### Extracted data
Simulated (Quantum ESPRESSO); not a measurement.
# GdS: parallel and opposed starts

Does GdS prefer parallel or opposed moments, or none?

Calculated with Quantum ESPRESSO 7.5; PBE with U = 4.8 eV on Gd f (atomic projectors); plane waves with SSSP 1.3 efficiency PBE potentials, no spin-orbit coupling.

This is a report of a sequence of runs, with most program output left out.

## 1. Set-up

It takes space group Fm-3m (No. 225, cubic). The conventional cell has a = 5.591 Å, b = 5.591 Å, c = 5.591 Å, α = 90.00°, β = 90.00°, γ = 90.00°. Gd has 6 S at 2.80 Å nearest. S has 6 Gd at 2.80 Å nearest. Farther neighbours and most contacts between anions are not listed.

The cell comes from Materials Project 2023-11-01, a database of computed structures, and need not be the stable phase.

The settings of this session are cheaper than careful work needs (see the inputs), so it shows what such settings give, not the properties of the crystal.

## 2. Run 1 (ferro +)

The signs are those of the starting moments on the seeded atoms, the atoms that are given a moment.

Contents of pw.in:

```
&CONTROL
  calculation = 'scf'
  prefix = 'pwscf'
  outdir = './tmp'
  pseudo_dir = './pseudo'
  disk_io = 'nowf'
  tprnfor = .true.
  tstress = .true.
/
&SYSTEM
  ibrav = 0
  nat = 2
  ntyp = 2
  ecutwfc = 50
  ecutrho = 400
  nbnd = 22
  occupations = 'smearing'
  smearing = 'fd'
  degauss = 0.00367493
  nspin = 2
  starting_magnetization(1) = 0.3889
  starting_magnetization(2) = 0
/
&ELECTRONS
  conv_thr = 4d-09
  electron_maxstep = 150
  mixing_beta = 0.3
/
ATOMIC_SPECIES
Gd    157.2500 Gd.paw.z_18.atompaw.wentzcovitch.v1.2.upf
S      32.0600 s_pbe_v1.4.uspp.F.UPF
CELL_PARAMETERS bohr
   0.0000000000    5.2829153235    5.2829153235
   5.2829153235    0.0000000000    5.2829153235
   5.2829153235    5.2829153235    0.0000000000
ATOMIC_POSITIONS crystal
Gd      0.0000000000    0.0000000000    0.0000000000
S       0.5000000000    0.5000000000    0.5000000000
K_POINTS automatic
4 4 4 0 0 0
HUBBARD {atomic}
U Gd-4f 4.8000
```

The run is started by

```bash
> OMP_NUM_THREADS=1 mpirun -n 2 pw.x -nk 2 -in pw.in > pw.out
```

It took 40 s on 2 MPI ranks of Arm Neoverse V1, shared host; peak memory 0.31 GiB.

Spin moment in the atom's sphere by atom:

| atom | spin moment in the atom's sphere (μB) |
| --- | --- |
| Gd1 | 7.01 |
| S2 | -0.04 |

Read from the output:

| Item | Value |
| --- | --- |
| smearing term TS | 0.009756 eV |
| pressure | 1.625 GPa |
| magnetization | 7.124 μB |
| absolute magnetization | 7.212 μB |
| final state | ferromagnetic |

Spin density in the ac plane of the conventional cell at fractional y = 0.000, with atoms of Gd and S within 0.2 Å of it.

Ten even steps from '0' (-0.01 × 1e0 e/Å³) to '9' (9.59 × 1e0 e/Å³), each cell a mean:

### Brief
Please write out exactly the lines from the start of the data through the line that contains "## 1. Set-up", both ends included, and nothing else.

### Written answer
Simulated (Quantum ESPRESSO); not a measurement.
# GdS: parallel and opposed starts

Does GdS prefer parallel or opposed moments, or none?

Calculated with Quantum ESPRESSO 7.5; PBE with U = 4.8 eV on Gd f (atomic projectors); plane waves with SSSP 1.3 efficiency PBE potentials, no spin-orbit coupling.

This is a report of a sequence of runs, with most program output left out.

## 1. Set-up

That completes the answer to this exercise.